◇ ◇ ◇ ◇ ◇
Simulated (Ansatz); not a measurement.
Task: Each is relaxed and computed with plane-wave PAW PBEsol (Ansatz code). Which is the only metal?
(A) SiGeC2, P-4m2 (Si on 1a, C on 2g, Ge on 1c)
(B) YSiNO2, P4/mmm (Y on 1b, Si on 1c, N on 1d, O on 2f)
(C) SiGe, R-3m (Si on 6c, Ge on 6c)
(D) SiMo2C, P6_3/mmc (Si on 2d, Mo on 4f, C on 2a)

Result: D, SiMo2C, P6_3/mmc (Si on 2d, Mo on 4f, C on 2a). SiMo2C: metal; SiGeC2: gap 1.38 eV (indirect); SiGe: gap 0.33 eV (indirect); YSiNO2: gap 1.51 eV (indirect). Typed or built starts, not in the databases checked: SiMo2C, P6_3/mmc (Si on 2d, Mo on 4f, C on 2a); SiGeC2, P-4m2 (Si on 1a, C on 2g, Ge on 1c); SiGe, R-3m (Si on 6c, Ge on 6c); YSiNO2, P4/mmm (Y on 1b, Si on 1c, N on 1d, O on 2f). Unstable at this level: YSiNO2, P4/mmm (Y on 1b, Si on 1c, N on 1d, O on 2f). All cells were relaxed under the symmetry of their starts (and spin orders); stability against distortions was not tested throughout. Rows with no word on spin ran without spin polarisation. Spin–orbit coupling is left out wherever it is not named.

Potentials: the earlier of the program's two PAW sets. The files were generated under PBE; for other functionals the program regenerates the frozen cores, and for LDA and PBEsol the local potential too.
◇ ◇ ◇ ◇ ◇

Please copy the entire listing, leaving each line exactly as written.

_Response_.
Simulated (Ansatz); not a measurement.
Task: Each is relaxed and computed with plane-wave PAW PBEsol (Ansatz code). Which is the only metal?
(A) SiGeC2, P-4m2 (Si on 1a, C on 2g, Ge on 1c)
(B) YSiNO2, P4/mmm (Y on 1b, Si on 1c, N on 1d, O on 2f)
(C) SiGe, R-3m (Si on 6c, Ge on 6c)
(D) SiMo2C, P6_3/mmc (Si on 2d, Mo on 4f, C on 2a)

Result: D, SiMo2C, P6_3/mmc (Si on 2d, Mo on 4f, C on 2a). SiMo2C: metal; SiGeC2: gap 1.38 eV (indirect); SiGe: gap 0.33 eV (indirect); YSiNO2: gap 1.51 eV (indirect). Typed or built starts, not in the databases checked: SiMo2C, P6_3/mmc (Si on 2d, Mo on 4f, C on 2a); SiGeC2, P-4m2 (Si on 1a, C on 2g, Ge on 1c); SiGe, R-3m (Si on 6c, Ge on 6c); YSiNO2, P4/mmm (Y on 1b, Si on 1c, N on 1d, O on 2f). Unstable at this level: YSiNO2, P4/mmm (Y on 1b, Si on 1c, N on 1d, O on 2f). All cells were relaxed under the symmetry of their starts (and spin orders); stability against distortions was not tested throughout. Rows with no word on spin ran without spin polarisation. Spin–orbit coupling is left out wherever it is not named.

Potentials: the earlier of the program's two PAW sets. The files were generated under PBE; for other functionals the program regenerates the frozen cores, and for LDA and PBEsol the local potential too.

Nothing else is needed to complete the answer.